## Activity:
A verbatim copy of the entries is the required answer.

Excerpted records section start
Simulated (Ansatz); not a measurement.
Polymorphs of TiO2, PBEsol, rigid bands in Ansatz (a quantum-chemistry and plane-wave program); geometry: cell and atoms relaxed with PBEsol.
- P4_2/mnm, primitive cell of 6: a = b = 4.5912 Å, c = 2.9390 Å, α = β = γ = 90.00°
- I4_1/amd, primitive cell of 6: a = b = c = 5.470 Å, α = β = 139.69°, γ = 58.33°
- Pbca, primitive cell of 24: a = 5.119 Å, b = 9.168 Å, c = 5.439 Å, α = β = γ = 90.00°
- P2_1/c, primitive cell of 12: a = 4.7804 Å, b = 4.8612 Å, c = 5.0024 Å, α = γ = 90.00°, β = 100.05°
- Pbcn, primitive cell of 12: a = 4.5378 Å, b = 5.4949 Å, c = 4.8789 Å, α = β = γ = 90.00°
Excerpted records section end

## Your solution:
Simulated (Ansatz); not a measurement.
Polymorphs of TiO2, PBEsol, rigid bands in Ansatz (a quantum-chemistry and plane-wave program); geometry: cell and atoms relaxed with PBEsol.
- P4_2/mnm, primitive cell of 6: a = b = 4.5912 Å, c = 2.9390 Å, α = β = γ = 90.00°
- I4_1/amd, primitive cell of 6: a = b = c = 5.470 Å, α = β = 139.69°, γ = 58.33°
- Pbca, primitive cell of 24: a = 5.119 Å, b = 9.168 Å, c = 5.439 Å, α = β = γ = 90.00°
- P2_1/c, primitive cell of 12: a = 4.7804 Å, b = 4.8612 Å, c = 5.0024 Å, α = γ = 90.00°, β = 100.05°
- Pbcn, primitive cell of 12: a = 4.5378 Å, b = 5.4949 Å, c = 4.8789 Å, α = β = γ = 90.00°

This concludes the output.